_Brief:_ Print nothing except the lines of the listing below from the line with "The sticks are" to the line with "Match the spectrum to a structure.", each exactly as written, both ends included.

_Provided information:_
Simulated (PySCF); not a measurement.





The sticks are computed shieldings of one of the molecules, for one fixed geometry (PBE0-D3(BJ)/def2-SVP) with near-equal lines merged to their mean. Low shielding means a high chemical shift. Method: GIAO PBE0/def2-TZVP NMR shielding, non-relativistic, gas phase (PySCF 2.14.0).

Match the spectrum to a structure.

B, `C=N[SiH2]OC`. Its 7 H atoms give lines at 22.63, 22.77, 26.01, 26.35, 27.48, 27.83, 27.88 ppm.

_Exercise result:_
The sticks are computed shieldings of one of the molecules, for one fixed geometry (PBE0-D3(BJ)/def2-SVP) with near-equal lines merged to their mean. Low shielding means a high chemical shift. Method: GIAO PBE0/def2-TZVP NMR shielding, non-relativistic, gas phase (PySCF 2.14.0).

Match the spectrum to a structure.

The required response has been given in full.